● **Activity**
Please copy, exactly as they appear below, the lines from the one containing "Two geometries of" through the one containing "Computed with DFT".

● **Material provided**
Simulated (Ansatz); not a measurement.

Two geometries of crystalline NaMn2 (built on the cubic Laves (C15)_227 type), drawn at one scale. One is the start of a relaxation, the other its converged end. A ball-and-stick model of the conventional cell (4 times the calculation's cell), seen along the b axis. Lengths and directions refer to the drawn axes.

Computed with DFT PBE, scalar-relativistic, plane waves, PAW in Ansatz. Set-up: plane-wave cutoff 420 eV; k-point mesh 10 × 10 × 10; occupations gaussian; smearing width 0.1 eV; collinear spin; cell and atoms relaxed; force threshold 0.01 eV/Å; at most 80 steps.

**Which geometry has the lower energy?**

● **Task response**
Two geometries of crystalline NaMn2 (built on the cubic Laves (C15)_227 type), drawn at one scale. One is the start of a relaxation, the other its converged end. A ball-and-stick model of the conventional cell (4 times the calculation's cell), seen along the b axis. Lengths and directions refer to the drawn axes.

Computed with DFT PBE, scalar-relativistic, plane waves, PAW in Ansatz. Set-up: plane-wave cutoff 420 eV; k-point mesh 10 × 10 × 10; occupations gaussian; smearing width 0.1 eV; collinear spin; cell and atoms relaxed; force threshold 0.01 eV/Å; at most 80 steps.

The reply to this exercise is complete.